§ **Data provided**
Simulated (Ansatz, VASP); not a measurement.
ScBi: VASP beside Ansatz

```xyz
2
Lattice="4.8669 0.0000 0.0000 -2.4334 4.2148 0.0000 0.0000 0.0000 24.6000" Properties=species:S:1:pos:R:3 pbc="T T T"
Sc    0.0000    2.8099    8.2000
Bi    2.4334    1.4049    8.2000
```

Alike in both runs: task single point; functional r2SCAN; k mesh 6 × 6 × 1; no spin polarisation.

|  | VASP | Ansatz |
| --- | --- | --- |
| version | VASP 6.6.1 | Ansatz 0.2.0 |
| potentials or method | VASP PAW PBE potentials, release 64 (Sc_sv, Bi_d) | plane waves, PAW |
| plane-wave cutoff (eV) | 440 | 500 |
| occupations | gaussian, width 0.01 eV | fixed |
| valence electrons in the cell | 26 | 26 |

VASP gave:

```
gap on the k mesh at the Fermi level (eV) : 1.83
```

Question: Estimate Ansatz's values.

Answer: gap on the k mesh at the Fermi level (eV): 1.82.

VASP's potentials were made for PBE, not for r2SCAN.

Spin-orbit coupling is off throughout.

§ **Exercise**
From the entries above, write out only the lines starting at the line that holds "eV | fixed |" and ending at the line that holds "VASP's potentials were", keeping both and matching them exactly.

§ **Exercise response**
| occupations | gaussian, width 0.01 eV | fixed |
| valence electrons in the cell | 26 | 26 |

VASP gave:

```
gap on the k mesh at the Fermi level (eV) : 1.83
```

Question: Estimate Ansatz's values.

Answer: gap on the k mesh at the Fermi level (eV): 1.82.

VASP's potentials were made for PBE, not for r2SCAN.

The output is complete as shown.